▶ Given records:
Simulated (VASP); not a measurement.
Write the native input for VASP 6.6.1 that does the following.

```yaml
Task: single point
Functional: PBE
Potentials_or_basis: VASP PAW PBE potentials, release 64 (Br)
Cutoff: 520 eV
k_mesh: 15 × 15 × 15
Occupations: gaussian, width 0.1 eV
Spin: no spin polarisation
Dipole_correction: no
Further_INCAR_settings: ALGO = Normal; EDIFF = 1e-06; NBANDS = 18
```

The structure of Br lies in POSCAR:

▶ Assignment: Give the material above back in full, exactly as written.

▶ Response area:
Simulated (VASP); not a measurement.
Write the native input for VASP 6.6.1 that does the following.

```yaml
Task: single point
Functional: PBE
Potentials_or_basis: VASP PAW PBE potentials, release 64 (Br)
Cutoff: 520 eV
k_mesh: 15 × 15 × 15
Occupations: gaussian, width 0.1 eV
Spin: no spin polarisation
Dipole_correction: no
Further_INCAR_settings: ALGO = Normal; EDIFF = 1e-06; NBANDS = 18
```

The structure of Br lies in POSCAR:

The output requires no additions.